## Action item
Look through the material below and copy exactly the lines from the line with "The run is started by" to the line with "Caveat: the k", those two lines included.

## Provided records
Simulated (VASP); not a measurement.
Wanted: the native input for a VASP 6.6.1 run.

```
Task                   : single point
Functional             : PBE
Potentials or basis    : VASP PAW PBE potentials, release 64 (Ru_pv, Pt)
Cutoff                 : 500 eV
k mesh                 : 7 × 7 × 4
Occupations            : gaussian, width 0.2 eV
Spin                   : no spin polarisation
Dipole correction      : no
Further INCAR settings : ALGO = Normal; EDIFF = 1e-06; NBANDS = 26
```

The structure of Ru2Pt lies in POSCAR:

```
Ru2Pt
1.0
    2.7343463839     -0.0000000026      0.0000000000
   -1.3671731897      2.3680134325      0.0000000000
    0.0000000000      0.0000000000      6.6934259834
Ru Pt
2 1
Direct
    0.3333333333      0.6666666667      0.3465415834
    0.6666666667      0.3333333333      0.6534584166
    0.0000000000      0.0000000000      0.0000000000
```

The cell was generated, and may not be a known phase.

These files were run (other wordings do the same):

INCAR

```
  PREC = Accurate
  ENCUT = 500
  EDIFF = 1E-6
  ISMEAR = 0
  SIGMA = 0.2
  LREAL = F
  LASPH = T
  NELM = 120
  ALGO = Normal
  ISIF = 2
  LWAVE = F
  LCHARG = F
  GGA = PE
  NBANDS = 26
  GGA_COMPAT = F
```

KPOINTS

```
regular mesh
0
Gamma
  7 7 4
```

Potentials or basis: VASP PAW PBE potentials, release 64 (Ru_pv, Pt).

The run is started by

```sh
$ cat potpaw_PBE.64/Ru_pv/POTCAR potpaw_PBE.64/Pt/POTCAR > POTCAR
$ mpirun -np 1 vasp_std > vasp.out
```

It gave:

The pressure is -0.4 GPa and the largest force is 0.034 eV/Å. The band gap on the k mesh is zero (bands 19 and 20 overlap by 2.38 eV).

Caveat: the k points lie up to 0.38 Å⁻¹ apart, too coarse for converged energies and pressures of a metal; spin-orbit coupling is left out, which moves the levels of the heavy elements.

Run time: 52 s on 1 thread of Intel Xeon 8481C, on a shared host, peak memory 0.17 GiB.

## Written solution
The run is started by

```sh
$ cat potpaw_PBE.64/Ru_pv/POTCAR potpaw_PBE.64/Pt/POTCAR > POTCAR
$ mpirun -np 1 vasp_std > vasp.out
```

It gave:

The pressure is -0.4 GPa and the largest force is 0.034 eV/Å. The band gap on the k mesh is zero (bands 19 and 20 overlap by 2.38 eV).

Caveat: the k points lie up to 0.38 Å⁻¹ apart, too coarse for converged energies and pressures of a metal; spin-orbit coupling is left out, which moves the levels of the heavy elements.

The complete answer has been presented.